◆ Requirement ◆
Write down the whole listing below again without changing a word.

━━━━━━━━

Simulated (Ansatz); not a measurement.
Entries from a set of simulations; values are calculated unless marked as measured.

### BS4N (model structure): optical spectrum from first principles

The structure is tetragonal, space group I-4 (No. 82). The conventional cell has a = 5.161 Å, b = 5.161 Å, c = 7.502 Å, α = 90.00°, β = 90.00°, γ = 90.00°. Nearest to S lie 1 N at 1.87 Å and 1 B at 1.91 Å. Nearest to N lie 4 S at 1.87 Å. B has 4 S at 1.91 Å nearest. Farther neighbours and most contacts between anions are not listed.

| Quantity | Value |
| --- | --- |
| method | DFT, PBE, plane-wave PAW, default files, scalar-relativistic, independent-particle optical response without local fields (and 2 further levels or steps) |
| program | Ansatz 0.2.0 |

━━━━━━━━

◆ Written solution ◆
Simulated (Ansatz); not a measurement.
Entries from a set of simulations; values are calculated unless marked as measured.

### BS4N (model structure): optical spectrum from first principles

The structure is tetragonal, space group I-4 (No. 82). The conventional cell has a = 5.161 Å, b = 5.161 Å, c = 7.502 Å, α = 90.00°, β = 90.00°, γ = 90.00°. Nearest to S lie 1 N at 1.87 Å and 1 B at 1.91 Å. Nearest to N lie 4 S at 1.87 Å. B has 4 S at 1.91 Å nearest. Farther neighbours and most contacts between anions are not listed.

| Quantity | Value |
| --- | --- |
| method | DFT, PBE, plane-wave PAW, default files, scalar-relativistic, independent-particle optical response without local fields (and 2 further levels or steps) |
| program | Ansatz 0.2.0 |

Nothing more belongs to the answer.